▶ **WORK TASK**: Some of the lines below need repeating. Reproduce exactly those between the lines holding "A run for Ansatz" and "The calculation finished", inclusive.

▶ **ENTRIES SUPPLIED**:
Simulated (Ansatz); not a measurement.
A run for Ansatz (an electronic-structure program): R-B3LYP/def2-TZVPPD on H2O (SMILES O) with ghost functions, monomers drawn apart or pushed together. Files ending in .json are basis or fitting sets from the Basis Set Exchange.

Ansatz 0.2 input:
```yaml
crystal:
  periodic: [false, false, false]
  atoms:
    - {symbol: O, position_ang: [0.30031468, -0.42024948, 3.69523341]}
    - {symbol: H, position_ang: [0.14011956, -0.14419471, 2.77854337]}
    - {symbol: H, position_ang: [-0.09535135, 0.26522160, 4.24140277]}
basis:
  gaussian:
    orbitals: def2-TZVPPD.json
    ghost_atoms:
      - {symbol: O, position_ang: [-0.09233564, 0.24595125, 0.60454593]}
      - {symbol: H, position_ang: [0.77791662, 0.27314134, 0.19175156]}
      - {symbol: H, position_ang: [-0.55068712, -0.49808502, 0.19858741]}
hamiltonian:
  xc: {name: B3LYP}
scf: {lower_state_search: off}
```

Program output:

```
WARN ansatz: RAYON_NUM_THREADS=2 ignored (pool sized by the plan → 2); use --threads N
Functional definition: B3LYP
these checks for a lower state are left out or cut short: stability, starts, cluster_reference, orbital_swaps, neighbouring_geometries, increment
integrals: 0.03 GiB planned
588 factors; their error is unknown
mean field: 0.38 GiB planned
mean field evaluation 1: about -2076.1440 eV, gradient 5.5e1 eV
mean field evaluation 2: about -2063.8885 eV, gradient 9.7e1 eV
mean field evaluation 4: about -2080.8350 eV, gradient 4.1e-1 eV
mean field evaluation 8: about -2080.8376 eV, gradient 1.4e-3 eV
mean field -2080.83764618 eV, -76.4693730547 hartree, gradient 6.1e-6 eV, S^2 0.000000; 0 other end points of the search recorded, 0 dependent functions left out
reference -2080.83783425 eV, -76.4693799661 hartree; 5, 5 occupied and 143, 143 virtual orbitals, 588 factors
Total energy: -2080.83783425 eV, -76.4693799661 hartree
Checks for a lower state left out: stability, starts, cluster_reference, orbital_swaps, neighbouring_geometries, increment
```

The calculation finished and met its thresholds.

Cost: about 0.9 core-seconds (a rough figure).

▶ **EXERCISE RESPONSE**:
A run for Ansatz (an electronic-structure program): R-B3LYP/def2-TZVPPD on H2O (SMILES O) with ghost functions, monomers drawn apart or pushed together. Files ending in .json are basis or fitting sets from the Basis Set Exchange.

Ansatz 0.2 input:
```yaml
crystal:
  periodic: [false, false, false]
  atoms:
    - {symbol: O, position_ang: [0.30031468, -0.42024948, 3.69523341]}
    - {symbol: H, position_ang: [0.14011956, -0.14419471, 2.77854337]}
    - {symbol: H, position_ang: [-0.09535135, 0.26522160, 4.24140277]}
basis:
  gaussian:
    orbitals: def2-TZVPPD.json
    ghost_atoms:
      - {symbol: O, position_ang: [-0.09233564, 0.24595125, 0.60454593]}
      - {symbol: H, position_ang: [0.77791662, 0.27314134, 0.19175156]}
      - {symbol: H, position_ang: [-0.55068712, -0.49808502, 0.19858741]}
hamiltonian:
  xc: {name: B3LYP}
scf: {lower_state_search: off}
```

Program output:

```
WARN ansatz: RAYON_NUM_THREADS=2 ignored (pool sized by the plan → 2); use --threads N
Functional definition: B3LYP
these checks for a lower state are left out or cut short: stability, starts, cluster_reference, orbital_swaps, neighbouring_geometries, increment
integrals: 0.03 GiB planned
588 factors; their error is unknown
mean field: 0.38 GiB planned
mean field evaluation 1: about -2076.1440 eV, gradient 5.5e1 eV
mean field evaluation 2: about -2063.8885 eV, gradient 9.7e1 eV
mean field evaluation 4: about -2080.8350 eV, gradient 4.1e-1 eV
mean field evaluation 8: about -2080.8376 eV, gradient 1.4e-3 eV
mean field -2080.83764618 eV, -76.4693730547 hartree, gradient 6.1e-6 eV, S^2 0.000000; 0 other end points of the search recorded, 0 dependent functions left out
reference -2080.83783425 eV, -76.4693799661 hartree; 5, 5 occupied and 143, 143 virtual orbitals, 588 factors
Total energy: -2080.83783425 eV, -76.4693799661 hartree
Checks for a lower state left out: stability, starts, cluster_reference, orbital_swaps, neighbouring_geometries, increment
```

The calculation finished and met its thresholds.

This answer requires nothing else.